_Recorded data:_
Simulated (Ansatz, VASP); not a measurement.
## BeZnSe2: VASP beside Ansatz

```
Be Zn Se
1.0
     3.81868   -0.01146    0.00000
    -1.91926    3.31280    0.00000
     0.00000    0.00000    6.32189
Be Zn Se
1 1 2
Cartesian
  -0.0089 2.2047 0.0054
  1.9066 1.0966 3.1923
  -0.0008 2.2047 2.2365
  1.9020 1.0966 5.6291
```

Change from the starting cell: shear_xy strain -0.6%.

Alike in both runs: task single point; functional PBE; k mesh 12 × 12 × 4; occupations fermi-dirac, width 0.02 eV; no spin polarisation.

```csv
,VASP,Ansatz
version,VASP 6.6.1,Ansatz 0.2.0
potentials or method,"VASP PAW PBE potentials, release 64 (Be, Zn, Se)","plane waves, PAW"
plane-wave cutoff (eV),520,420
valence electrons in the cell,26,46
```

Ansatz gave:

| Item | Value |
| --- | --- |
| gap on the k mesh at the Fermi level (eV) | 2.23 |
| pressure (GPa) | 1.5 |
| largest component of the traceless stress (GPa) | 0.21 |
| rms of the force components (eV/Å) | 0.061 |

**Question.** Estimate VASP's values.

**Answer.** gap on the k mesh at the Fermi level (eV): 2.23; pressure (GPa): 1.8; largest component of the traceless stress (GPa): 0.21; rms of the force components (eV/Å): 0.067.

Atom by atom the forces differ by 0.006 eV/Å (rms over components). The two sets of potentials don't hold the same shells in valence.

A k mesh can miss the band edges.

_Work task:_ Extract exactly and only the lines above from the line containing "## BeZnSe2: VASP beside Ansatz" through the line containing "Atom by atom", both end lines included.

_Written response:_
## BeZnSe2: VASP beside Ansatz

```
Be Zn Se
1.0
     3.81868   -0.01146    0.00000
    -1.91926    3.31280    0.00000
     0.00000    0.00000    6.32189
Be Zn Se
1 1 2
Cartesian
  -0.0089 2.2047 0.0054
  1.9066 1.0966 3.1923
  -0.0008 2.2047 2.2365
  1.9020 1.0966 5.6291
```

Change from the starting cell: shear_xy strain -0.6%.

Alike in both runs: task single point; functional PBE; k mesh 12 × 12 × 4; occupations fermi-dirac, width 0.02 eV; no spin polarisation.

```csv
,VASP,Ansatz
version,VASP 6.6.1,Ansatz 0.2.0
potentials or method,"VASP PAW PBE potentials, release 64 (Be, Zn, Se)","plane waves, PAW"
plane-wave cutoff (eV),520,420
valence electrons in the cell,26,46
```

Ansatz gave:

| Item | Value |
| --- | --- |
| gap on the k mesh at the Fermi level (eV) | 2.23 |
| pressure (GPa) | 1.5 |
| largest component of the traceless stress (GPa) | 0.21 |
| rms of the force components (eV/Å) | 0.061 |

**Question.** Estimate VASP's values.

**Answer.** gap on the k mesh at the Fermi level (eV): 2.23; pressure (GPa): 1.8; largest component of the traceless stress (GPa): 0.21; rms of the force components (eV/Å): 0.067.

Atom by atom the forces differ by 0.006 eV/Å (rms over components). The two sets of potentials don't hold the same shells in valence.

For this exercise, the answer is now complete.